Input data →
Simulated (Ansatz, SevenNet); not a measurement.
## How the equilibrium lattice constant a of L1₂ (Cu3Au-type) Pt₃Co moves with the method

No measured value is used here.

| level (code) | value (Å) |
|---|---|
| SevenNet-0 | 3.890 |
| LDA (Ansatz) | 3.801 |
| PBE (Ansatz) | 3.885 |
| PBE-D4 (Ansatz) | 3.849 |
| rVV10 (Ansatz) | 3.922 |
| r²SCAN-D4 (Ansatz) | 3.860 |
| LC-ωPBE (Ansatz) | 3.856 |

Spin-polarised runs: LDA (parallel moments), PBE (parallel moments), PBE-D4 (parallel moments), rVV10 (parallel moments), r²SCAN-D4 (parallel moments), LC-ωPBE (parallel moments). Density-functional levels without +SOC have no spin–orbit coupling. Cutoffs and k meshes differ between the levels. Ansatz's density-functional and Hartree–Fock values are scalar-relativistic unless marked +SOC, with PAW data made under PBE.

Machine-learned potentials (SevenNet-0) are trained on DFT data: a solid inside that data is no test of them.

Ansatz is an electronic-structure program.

Brief →
Whatever the entries above contain, reproduce all of them exactly.

Answer space →
Simulated (Ansatz, SevenNet); not a measurement.
## How the equilibrium lattice constant a of L1₂ (Cu3Au-type) Pt₃Co moves with the method

No measured value is used here.

| level (code) | value (Å) |
|---|---|
| SevenNet-0 | 3.890 |
| LDA (Ansatz) | 3.801 |
| PBE (Ansatz) | 3.885 |
| PBE-D4 (Ansatz) | 3.849 |
| rVV10 (Ansatz) | 3.922 |
| r²SCAN-D4 (Ansatz) | 3.860 |
| LC-ωPBE (Ansatz) | 3.856 |

Spin-polarised runs: LDA (parallel moments), PBE (parallel moments), PBE-D4 (parallel moments), rVV10 (parallel moments), r²SCAN-D4 (parallel moments), LC-ωPBE (parallel moments). Density-functional levels without +SOC have no spin–orbit coupling. Cutoffs and k meshes differ between the levels. Ansatz's density-functional and Hartree–Fock values are scalar-relativistic unless marked +SOC, with PAW data made under PBE.

Machine-learned potentials (SevenNet-0) are trained on DFT data: a solid inside that data is no test of them.

Ansatz is an electronic-structure program.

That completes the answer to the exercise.